» **Exercise**: Print word for word the first line of the records below and every following line through the one containing "the largest force?"; print nothing else.

» **Excerpted records**:
%%

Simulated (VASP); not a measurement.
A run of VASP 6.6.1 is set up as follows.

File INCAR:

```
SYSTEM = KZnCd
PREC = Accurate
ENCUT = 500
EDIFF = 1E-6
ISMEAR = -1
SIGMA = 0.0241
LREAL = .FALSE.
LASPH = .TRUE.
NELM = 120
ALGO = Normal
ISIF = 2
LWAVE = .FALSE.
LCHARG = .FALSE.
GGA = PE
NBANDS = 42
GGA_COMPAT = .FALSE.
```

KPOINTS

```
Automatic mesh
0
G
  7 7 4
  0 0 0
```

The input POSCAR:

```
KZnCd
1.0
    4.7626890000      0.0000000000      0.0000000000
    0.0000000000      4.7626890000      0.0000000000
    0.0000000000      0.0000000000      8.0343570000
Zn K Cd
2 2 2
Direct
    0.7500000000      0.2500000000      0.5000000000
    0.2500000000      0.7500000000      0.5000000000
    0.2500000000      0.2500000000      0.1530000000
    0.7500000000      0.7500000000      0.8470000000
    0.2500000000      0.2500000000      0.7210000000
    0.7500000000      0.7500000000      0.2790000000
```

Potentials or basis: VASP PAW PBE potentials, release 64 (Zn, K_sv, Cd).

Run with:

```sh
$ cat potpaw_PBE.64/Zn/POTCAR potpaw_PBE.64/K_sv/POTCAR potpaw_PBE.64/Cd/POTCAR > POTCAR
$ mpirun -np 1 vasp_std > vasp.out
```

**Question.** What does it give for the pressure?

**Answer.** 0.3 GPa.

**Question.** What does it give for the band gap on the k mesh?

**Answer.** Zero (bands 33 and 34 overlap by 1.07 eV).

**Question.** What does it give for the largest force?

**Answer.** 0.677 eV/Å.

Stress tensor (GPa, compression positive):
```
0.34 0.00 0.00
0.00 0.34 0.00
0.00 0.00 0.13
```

%%

» **Exercise solution**:
Simulated (VASP); not a measurement.
A run of VASP 6.6.1 is set up as follows.

File INCAR:

```
SYSTEM = KZnCd
PREC = Accurate
ENCUT = 500
EDIFF = 1E-6
ISMEAR = -1
SIGMA = 0.0241
LREAL = .FALSE.
LASPH = .TRUE.
NELM = 120
ALGO = Normal
ISIF = 2
LWAVE = .FALSE.
LCHARG = .FALSE.
GGA = PE
NBANDS = 42
GGA_COMPAT = .FALSE.
```

KPOINTS

```
Automatic mesh
0
G
  7 7 4
  0 0 0
```

The input POSCAR:

```
KZnCd
1.0
    4.7626890000      0.0000000000      0.0000000000
    0.0000000000      4.7626890000      0.0000000000
    0.0000000000      0.0000000000      8.0343570000
Zn K Cd
2 2 2
Direct
    0.7500000000      0.2500000000      0.5000000000
    0.2500000000      0.7500000000      0.5000000000
    0.2500000000      0.2500000000      0.1530000000
    0.7500000000      0.7500000000      0.8470000000
    0.2500000000      0.2500000000      0.7210000000
    0.7500000000      0.7500000000      0.2790000000
```

Potentials or basis: VASP PAW PBE potentials, release 64 (Zn, K_sv, Cd).

Run with:

```sh
$ cat potpaw_PBE.64/Zn/POTCAR potpaw_PBE.64/K_sv/POTCAR potpaw_PBE.64/Cd/POTCAR > POTCAR
$ mpirun -np 1 vasp_std > vasp.out
```

**Question.** What does it give for the pressure?

**Answer.** 0.3 GPa.

**Question.** What does it give for the band gap on the k mesh?

**Answer.** Zero (bands 33 and 34 overlap by 1.07 eV).

**Question.** What does it give for the largest force?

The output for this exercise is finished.